++++++++++++++++++++

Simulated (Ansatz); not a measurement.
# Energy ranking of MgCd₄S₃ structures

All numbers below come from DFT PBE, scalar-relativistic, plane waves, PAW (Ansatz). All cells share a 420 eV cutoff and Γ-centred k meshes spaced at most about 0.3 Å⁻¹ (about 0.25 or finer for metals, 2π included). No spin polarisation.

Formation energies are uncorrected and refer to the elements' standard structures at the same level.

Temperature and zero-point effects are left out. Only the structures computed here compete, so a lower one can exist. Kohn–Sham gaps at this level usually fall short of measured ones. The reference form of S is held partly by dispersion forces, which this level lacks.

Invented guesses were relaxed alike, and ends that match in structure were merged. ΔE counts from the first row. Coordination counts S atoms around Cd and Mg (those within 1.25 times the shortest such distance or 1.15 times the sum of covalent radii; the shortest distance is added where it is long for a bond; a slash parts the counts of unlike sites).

++++++++++++++++++++

Repeat each entry word for word.

Simulated (Ansatz); not a measurement.
# Energy ranking of MgCd₄S₃ structures

All numbers below come from DFT PBE, scalar-relativistic, plane waves, PAW (Ansatz). All cells share a 420 eV cutoff and Γ-centred k meshes spaced at most about 0.3 Å⁻¹ (about 0.25 or finer for metals, 2π included). No spin polarisation.

Formation energies are uncorrected and refer to the elements' standard structures at the same level.

Temperature and zero-point effects are left out. Only the structures computed here compete, so a lower one can exist. Kohn–Sham gaps at this level usually fall short of measured ones. The reference form of S is held partly by dispersion forces, which this level lacks.

Invented guesses were relaxed alike, and ends that match in structure were merged. ΔE counts from the first row. Coordination counts S atoms around Cd and Mg (those within 1.25 times the shortest such distance or 1.15 times the sum of covalent radii; the shortest distance is added where it is long for a bond; a slash parts the counts of unlike sites).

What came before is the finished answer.